WORK TASK:
Every line from the first in the listing below to the line containing "Question: How do" is to be repeated exactly, and no line past it.

GIVEN DATA:
BEGIN

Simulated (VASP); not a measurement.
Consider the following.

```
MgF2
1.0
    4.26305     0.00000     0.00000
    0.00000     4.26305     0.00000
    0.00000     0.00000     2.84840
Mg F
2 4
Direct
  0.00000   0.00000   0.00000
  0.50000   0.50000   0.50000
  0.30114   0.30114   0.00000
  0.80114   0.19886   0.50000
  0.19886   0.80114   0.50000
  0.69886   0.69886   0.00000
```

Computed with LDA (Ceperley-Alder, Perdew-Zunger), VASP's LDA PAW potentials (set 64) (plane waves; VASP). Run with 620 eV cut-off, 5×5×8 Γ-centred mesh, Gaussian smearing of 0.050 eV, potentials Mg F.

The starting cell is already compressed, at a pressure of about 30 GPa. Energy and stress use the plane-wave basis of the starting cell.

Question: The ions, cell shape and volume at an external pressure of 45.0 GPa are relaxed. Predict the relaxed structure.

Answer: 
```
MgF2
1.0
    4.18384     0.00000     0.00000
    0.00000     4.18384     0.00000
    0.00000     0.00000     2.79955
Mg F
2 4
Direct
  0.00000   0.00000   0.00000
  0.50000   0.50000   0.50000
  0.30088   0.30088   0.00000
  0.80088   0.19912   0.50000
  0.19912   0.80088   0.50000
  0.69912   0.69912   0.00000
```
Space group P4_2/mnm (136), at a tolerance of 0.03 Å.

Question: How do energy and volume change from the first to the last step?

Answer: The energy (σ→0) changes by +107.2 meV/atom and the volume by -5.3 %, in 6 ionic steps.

END

TASK ANSWER:
Simulated (VASP); not a measurement.
Consider the following.

```
MgF2
1.0
    4.26305     0.00000     0.00000
    0.00000     4.26305     0.00000
    0.00000     0.00000     2.84840
Mg F
2 4
Direct
  0.00000   0.00000   0.00000
  0.50000   0.50000   0.50000
  0.30114   0.30114   0.00000
  0.80114   0.19886   0.50000
  0.19886   0.80114   0.50000
  0.69886   0.69886   0.00000
```

Computed with LDA (Ceperley-Alder, Perdew-Zunger), VASP's LDA PAW potentials (set 64) (plane waves; VASP). Run with 620 eV cut-off, 5×5×8 Γ-centred mesh, Gaussian smearing of 0.050 eV, potentials Mg F.

The starting cell is already compressed, at a pressure of about 30 GPa. Energy and stress use the plane-wave basis of the starting cell.

Question: The ions, cell shape and volume at an external pressure of 45.0 GPa are relaxed. Predict the relaxed structure.

Answer: 
```
MgF2
1.0
    4.18384     0.00000     0.00000
    0.00000     4.18384     0.00000
    0.00000     0.00000     2.79955
Mg F
2 4
Direct
  0.00000   0.00000   0.00000
  0.50000   0.50000   0.50000
  0.30088   0.30088   0.00000
  0.80088   0.19912   0.50000
  0.19912   0.80088   0.50000
  0.69912   0.69912   0.00000
```
Space group P4_2/mnm (136), at a tolerance of 0.03 Å.

Question: How do energy and volume change from the first to the last step?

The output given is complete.